▸ **Work item**: Write out the listing beneath this instruction in its entirety, exactly as it reads.

★ ★ ★ ★

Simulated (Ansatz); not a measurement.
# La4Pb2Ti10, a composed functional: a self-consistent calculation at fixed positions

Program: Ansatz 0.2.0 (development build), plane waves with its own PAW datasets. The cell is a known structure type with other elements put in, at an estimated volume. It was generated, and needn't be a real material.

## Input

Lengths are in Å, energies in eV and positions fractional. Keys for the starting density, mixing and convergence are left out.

★ ★ ★ ★

▸ **Written reply**:
Simulated (Ansatz); not a measurement.
# La4Pb2Ti10, a composed functional: a self-consistent calculation at fixed positions

Program: Ansatz 0.2.0 (development build), plane waves with its own PAW datasets. The cell is a known structure type with other elements put in, at an estimated volume. It was generated, and needn't be a real material.

## Input

Lengths are in Å, energies in eV and positions fractional. Keys for the starting density, mixing and convergence are left out.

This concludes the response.